=== ENTRIES PROVIDED ===
* * * * *

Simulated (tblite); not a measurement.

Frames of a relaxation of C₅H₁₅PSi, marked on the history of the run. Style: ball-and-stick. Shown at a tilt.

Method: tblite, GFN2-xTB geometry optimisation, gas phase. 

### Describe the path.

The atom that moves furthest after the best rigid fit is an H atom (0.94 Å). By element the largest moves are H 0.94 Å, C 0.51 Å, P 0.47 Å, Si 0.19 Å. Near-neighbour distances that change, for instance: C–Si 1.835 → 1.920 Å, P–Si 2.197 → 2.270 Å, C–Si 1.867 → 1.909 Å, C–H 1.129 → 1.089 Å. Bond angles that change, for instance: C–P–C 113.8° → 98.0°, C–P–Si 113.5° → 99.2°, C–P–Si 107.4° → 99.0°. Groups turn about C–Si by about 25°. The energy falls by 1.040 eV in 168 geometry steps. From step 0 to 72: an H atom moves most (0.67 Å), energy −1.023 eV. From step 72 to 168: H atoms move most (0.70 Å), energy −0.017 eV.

* * * * *

=== TASK ITEM ===
Would you write out the full set of records above without alteration?

=== RESPONSE BOX ===
Simulated (tblite); not a measurement.

Frames of a relaxation of C₅H₁₅PSi, marked on the history of the run. Style: ball-and-stick. Shown at a tilt.

Method: tblite, GFN2-xTB geometry optimisation, gas phase. 

### Describe the path.

The atom that moves furthest after the best rigid fit is an H atom (0.94 Å). By element the largest moves are H 0.94 Å, C 0.51 Å, P 0.47 Å, Si 0.19 Å. Near-neighbour distances that change, for instance: C–Si 1.835 → 1.920 Å, P–Si 2.197 → 2.270 Å, C–Si 1.867 → 1.909 Å, C–H 1.129 → 1.089 Å. Bond angles that change, for instance: C–P–C 113.8° → 98.0°, C–P–Si 113.5° → 99.2°, C–P–Si 107.4° → 99.0°. Groups turn about C–Si by about 25°. The energy falls by 1.040 eV in 168 geometry steps. From step 0 to 72: an H atom moves most (0.67 Å), energy −1.023 eV. From step 72 to 168: H atoms move most (0.70 Å), energy −0.017 eV.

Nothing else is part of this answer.